* Dataset entries:
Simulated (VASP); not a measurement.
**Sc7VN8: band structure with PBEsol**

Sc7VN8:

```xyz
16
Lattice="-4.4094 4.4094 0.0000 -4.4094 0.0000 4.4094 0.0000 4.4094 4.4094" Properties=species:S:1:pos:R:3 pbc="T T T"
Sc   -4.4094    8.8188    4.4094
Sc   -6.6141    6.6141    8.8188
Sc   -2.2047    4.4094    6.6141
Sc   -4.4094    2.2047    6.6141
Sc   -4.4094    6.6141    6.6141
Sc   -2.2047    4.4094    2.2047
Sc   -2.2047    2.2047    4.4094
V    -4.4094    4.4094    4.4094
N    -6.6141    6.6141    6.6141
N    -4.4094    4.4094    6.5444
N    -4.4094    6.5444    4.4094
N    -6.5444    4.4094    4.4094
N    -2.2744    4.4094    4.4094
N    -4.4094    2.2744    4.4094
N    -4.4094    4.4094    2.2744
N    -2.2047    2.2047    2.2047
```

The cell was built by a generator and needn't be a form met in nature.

* Work item: Restate the records, all of them, precisely as written.

* Expected answer:
Simulated (VASP); not a measurement.
**Sc7VN8: band structure with PBEsol**

Sc7VN8:

```xyz
16
Lattice="-4.4094 4.4094 0.0000 -4.4094 0.0000 4.4094 0.0000 4.4094 4.4094" Properties=species:S:1:pos:R:3 pbc="T T T"
Sc   -4.4094    8.8188    4.4094
Sc   -6.6141    6.6141    8.8188
Sc   -2.2047    4.4094    6.6141
Sc   -4.4094    2.2047    6.6141
Sc   -4.4094    6.6141    6.6141
Sc   -2.2047    4.4094    2.2047
Sc   -2.2047    2.2047    4.4094
V    -4.4094    4.4094    4.4094
N    -6.6141    6.6141    6.6141
N    -4.4094    4.4094    6.5444
N    -4.4094    6.5444    4.4094
N    -6.5444    4.4094    4.4094
N    -2.2744    4.4094    4.4094
N    -4.4094    2.2744    4.4094
N    -4.4094    4.4094    2.2744
N    -2.2047    2.2047    2.2047
```

The cell was built by a generator and needn't be a form met in nature.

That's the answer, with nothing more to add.